-- Exercise data follows --

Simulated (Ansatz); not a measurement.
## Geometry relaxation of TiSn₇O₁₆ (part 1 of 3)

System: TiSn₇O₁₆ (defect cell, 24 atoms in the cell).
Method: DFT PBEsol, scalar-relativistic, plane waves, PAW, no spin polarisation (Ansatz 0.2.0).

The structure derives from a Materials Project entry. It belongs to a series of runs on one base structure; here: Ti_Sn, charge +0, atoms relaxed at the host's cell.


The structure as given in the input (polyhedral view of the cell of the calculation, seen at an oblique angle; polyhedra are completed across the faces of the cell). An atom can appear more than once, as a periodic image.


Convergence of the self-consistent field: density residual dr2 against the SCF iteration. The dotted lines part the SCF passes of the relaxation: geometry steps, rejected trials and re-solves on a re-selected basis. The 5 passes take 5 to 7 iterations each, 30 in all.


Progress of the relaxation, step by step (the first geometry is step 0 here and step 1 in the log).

-- Exercise data concluded --

→ **Work request**
Each line of the data must be written out exactly as it appears.

→ **Response area**
Simulated (Ansatz); not a measurement.
## Geometry relaxation of TiSn₇O₁₆ (part 1 of 3)

System: TiSn₇O₁₆ (defect cell, 24 atoms in the cell).
Method: DFT PBEsol, scalar-relativistic, plane waves, PAW, no spin polarisation (Ansatz 0.2.0).

The structure derives from a Materials Project entry. It belongs to a series of runs on one base structure; here: Ti_Sn, charge +0, atoms relaxed at the host's cell.


The structure as given in the input (polyhedral view of the cell of the calculation, seen at an oblique angle; polyhedra are completed across the faces of the cell). An atom can appear more than once, as a periodic image.


Convergence of the self-consistent field: density residual dr2 against the SCF iteration. The dotted lines part the SCF passes of the relaxation: geometry steps, rejected trials and re-solves on a re-selected basis. The 5 passes take 5 to 7 iterations each, 30 in all.


Progress of the relaxation, step by step (the first geometry is step 0 here and step 1 in the log).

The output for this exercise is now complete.